Requirement :: Could every line below be written out exactly as it appears?

- - - - -

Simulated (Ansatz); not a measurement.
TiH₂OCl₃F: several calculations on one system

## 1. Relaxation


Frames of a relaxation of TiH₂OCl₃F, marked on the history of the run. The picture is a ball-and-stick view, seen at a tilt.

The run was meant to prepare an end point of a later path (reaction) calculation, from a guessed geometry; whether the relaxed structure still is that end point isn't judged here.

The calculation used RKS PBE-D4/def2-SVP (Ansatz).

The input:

- - - - -

Task output ::
Simulated (Ansatz); not a measurement.
TiH₂OCl₃F: several calculations on one system

## 1. Relaxation


Frames of a relaxation of TiH₂OCl₃F, marked on the history of the run. The picture is a ball-and-stick view, seen at a tilt.

The run was meant to prepare an end point of a later path (reaction) calculation, from a guessed geometry; whether the relaxed structure still is that end point isn't judged here.

The calculation used RKS PBE-D4/def2-SVP (Ansatz).

The input:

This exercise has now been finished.